_Assignment:_
Copy every entry below, exactly and in full.

_Information supplied:_
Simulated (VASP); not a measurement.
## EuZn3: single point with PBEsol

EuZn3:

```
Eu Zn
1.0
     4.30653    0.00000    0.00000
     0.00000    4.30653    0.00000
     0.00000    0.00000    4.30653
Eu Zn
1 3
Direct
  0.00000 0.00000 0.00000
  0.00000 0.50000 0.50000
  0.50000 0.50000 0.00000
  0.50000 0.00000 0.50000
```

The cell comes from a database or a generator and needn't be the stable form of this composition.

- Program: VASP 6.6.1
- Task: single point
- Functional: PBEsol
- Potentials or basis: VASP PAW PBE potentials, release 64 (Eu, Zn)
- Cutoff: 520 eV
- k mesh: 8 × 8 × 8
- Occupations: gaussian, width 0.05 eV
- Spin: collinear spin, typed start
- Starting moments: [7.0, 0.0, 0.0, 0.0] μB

_Reply:_
Simulated (VASP); not a measurement.
## EuZn3: single point with PBEsol

EuZn3:

```
Eu Zn
1.0
     4.30653    0.00000    0.00000
     0.00000    4.30653    0.00000
     0.00000    0.00000    4.30653
Eu Zn
1 3
Direct
  0.00000 0.00000 0.00000
  0.00000 0.50000 0.50000
  0.50000 0.50000 0.00000
  0.50000 0.00000 0.50000
```

The cell comes from a database or a generator and needn't be the stable form of this composition.

- Program: VASP 6.6.1
- Task: single point
- Functional: PBEsol
- Potentials or basis: VASP PAW PBE potentials, release 64 (Eu, Zn)
- Cutoff: 520 eV
- k mesh: 8 × 8 × 8
- Occupations: gaussian, width 0.05 eV
- Spin: collinear spin, typed start
- Starting moments: [7.0, 0.0, 0.0, 0.0] μB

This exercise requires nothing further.